**Requirement**
Output each line of the listing that follows, with every character kept as it is.

━━━

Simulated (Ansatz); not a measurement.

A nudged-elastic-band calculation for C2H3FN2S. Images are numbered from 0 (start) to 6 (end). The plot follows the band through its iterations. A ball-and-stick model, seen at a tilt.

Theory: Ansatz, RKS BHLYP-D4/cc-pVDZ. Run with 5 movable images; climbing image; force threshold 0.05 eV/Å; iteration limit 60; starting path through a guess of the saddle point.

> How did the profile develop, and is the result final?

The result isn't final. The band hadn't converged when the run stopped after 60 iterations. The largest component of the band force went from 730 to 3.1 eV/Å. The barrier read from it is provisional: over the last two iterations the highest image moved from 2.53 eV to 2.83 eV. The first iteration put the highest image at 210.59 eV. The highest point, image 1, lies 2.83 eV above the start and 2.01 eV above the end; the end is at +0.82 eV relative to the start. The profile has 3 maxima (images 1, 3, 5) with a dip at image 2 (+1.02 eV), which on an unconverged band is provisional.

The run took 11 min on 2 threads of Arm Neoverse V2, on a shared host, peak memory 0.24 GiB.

━━━

**Written answer**
Simulated (Ansatz); not a measurement.

A nudged-elastic-band calculation for C2H3FN2S. Images are numbered from 0 (start) to 6 (end). The plot follows the band through its iterations. A ball-and-stick model, seen at a tilt.

Theory: Ansatz, RKS BHLYP-D4/cc-pVDZ. Run with 5 movable images; climbing image; force threshold 0.05 eV/Å; iteration limit 60; starting path through a guess of the saddle point.

> How did the profile develop, and is the result final?

The result isn't final. The band hadn't converged when the run stopped after 60 iterations. The largest component of the band force went from 730 to 3.1 eV/Å. The barrier read from it is provisional: over the last two iterations the highest image moved from 2.53 eV to 2.83 eV. The first iteration put the highest image at 210.59 eV. The highest point, image 1, lies 2.83 eV above the start and 2.01 eV above the end; the end is at +0.82 eV relative to the start. The profile has 3 maxima (images 1, 3, 5) with a dip at image 2 (+1.02 eV), which on an unconverged band is provisional.

The run took 11 min on 2 threads of Arm Neoverse V2, on a shared host, peak memory 0.24 GiB.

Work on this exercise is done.